--- Entries provided Enclosed Below ---

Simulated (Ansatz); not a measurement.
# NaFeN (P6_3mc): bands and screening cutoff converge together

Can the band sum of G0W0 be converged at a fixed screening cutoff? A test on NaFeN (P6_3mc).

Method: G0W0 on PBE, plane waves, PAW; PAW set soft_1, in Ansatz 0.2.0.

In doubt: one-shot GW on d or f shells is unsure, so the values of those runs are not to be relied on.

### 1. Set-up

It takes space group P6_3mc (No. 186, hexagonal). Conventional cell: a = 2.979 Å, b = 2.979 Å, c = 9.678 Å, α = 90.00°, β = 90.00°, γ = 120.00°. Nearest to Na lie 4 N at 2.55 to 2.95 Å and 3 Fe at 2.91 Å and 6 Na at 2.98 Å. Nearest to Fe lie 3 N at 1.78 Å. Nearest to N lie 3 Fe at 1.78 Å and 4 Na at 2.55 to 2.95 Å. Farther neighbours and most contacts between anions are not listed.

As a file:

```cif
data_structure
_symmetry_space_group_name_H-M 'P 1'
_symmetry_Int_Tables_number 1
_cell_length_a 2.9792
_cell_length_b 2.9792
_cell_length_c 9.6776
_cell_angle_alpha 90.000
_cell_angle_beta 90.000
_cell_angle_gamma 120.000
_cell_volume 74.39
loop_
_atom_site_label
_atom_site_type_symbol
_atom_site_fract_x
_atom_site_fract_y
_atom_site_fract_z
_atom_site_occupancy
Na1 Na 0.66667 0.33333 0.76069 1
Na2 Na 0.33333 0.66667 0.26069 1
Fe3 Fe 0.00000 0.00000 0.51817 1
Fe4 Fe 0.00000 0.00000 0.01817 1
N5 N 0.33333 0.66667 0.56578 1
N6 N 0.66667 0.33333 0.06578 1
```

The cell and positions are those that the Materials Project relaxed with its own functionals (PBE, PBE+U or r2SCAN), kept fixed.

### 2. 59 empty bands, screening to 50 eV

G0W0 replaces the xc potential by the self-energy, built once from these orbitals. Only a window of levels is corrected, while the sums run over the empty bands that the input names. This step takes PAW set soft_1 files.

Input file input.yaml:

--- End of Enclosed Entries provided ---

=== Work request ===
Within the material above, extract exactly the lines that start at the line containing "Method: G0W0 on" and stop after the line containing "G0W0 replaces the", and only those.

=== Exercise answer ===
Method: G0W0 on PBE, plane waves, PAW; PAW set soft_1, in Ansatz 0.2.0.

In doubt: one-shot GW on d or f shells is unsure, so the values of those runs are not to be relied on.

### 1. Set-up

It takes space group P6_3mc (No. 186, hexagonal). Conventional cell: a = 2.979 Å, b = 2.979 Å, c = 9.678 Å, α = 90.00°, β = 90.00°, γ = 120.00°. Nearest to Na lie 4 N at 2.55 to 2.95 Å and 3 Fe at 2.91 Å and 6 Na at 2.98 Å. Nearest to Fe lie 3 N at 1.78 Å. Nearest to N lie 3 Fe at 1.78 Å and 4 Na at 2.55 to 2.95 Å. Farther neighbours and most contacts between anions are not listed.

As a file:

```cif
data_structure
_symmetry_space_group_name_H-M 'P 1'
_symmetry_Int_Tables_number 1
_cell_length_a 2.9792
_cell_length_b 2.9792
_cell_length_c 9.6776
_cell_angle_alpha 90.000
_cell_angle_beta 90.000
_cell_angle_gamma 120.000
_cell_volume 74.39
loop_
_atom_site_label
_atom_site_type_symbol
_atom_site_fract_x
_atom_site_fract_y
_atom_site_fract_z
_atom_site_occupancy
Na1 Na 0.66667 0.33333 0.76069 1
Na2 Na 0.33333 0.66667 0.26069 1
Fe3 Fe 0.00000 0.00000 0.51817 1
Fe4 Fe 0.00000 0.00000 0.01817 1
N5 N 0.33333 0.66667 0.56578 1
N6 N 0.66667 0.33333 0.06578 1
```

The cell and positions are those that the Materials Project relaxed with its own functionals (PBE, PBE+U or r2SCAN), kept fixed.

### 2. 59 empty bands, screening to 50 eV

G0W0 replaces the xc potential by the self-energy, built once from these orbitals. Only a window of levels is corrected, while the sums run over the empty bands that the input names. This step takes PAW set soft_1 files.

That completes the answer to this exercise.